-*-*-

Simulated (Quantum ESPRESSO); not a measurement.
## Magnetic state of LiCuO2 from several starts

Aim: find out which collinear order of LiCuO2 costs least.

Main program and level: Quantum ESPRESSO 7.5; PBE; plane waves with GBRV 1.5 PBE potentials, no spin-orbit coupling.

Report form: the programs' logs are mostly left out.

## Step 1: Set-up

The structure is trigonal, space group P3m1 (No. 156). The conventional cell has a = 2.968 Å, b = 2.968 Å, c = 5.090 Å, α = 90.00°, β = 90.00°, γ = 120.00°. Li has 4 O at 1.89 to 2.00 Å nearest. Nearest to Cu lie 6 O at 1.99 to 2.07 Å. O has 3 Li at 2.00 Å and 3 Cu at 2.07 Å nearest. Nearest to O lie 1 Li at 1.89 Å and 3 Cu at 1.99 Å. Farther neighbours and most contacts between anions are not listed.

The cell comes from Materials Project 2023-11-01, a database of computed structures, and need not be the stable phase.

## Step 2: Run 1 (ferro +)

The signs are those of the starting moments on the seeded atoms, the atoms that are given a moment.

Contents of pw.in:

-*-*-

(Work task): Output each line of the records above exactly.

(Task response):
Simulated (Quantum ESPRESSO); not a measurement.
## Magnetic state of LiCuO2 from several starts

Aim: find out which collinear order of LiCuO2 costs least.

Main program and level: Quantum ESPRESSO 7.5; PBE; plane waves with GBRV 1.5 PBE potentials, no spin-orbit coupling.

Report form: the programs' logs are mostly left out.

## Step 1: Set-up

The structure is trigonal, space group P3m1 (No. 156). The conventional cell has a = 2.968 Å, b = 2.968 Å, c = 5.090 Å, α = 90.00°, β = 90.00°, γ = 120.00°. Li has 4 O at 1.89 to 2.00 Å nearest. Nearest to Cu lie 6 O at 1.99 to 2.07 Å. O has 3 Li at 2.00 Å and 3 Cu at 2.07 Å nearest. Nearest to O lie 1 Li at 1.89 Å and 3 Cu at 1.99 Å. Farther neighbours and most contacts between anions are not listed.

The cell comes from Materials Project 2023-11-01, a database of computed structures, and need not be the stable phase.

## Step 2: Run 1 (ferro +)

The signs are those of the starting moments on the seeded atoms, the atoms that are given a moment.

Contents of pw.in:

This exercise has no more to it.